**Work order**
From the first line to the last, print the records exactly.

**Source data**
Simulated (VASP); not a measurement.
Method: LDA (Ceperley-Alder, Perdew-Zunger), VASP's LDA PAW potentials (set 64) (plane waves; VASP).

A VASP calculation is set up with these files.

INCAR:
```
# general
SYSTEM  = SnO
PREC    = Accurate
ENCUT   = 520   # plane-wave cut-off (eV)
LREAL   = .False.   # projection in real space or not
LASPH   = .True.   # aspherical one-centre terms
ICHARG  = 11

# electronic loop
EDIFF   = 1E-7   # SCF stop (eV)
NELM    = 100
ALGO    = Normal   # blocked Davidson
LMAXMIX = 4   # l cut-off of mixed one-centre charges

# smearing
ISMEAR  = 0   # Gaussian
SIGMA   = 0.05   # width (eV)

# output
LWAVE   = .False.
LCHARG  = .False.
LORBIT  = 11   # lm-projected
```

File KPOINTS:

**Response box**
Simulated (VASP); not a measurement.
Method: LDA (Ceperley-Alder, Perdew-Zunger), VASP's LDA PAW potentials (set 64) (plane waves; VASP).

A VASP calculation is set up with these files.

INCAR:
```
# general
SYSTEM  = SnO
PREC    = Accurate
ENCUT   = 520   # plane-wave cut-off (eV)
LREAL   = .False.   # projection in real space or not
LASPH   = .True.   # aspherical one-centre terms
ICHARG  = 11

# electronic loop
EDIFF   = 1E-7   # SCF stop (eV)
NELM    = 100
ALGO    = Normal   # blocked Davidson
LMAXMIX = 4   # l cut-off of mixed one-centre charges

# smearing
ISMEAR  = 0   # Gaussian
SIGMA   = 0.05   # width (eV)

# output
LWAVE   = .False.
LCHARG  = .False.
LORBIT  = 11   # lm-projected
```

File KPOINTS:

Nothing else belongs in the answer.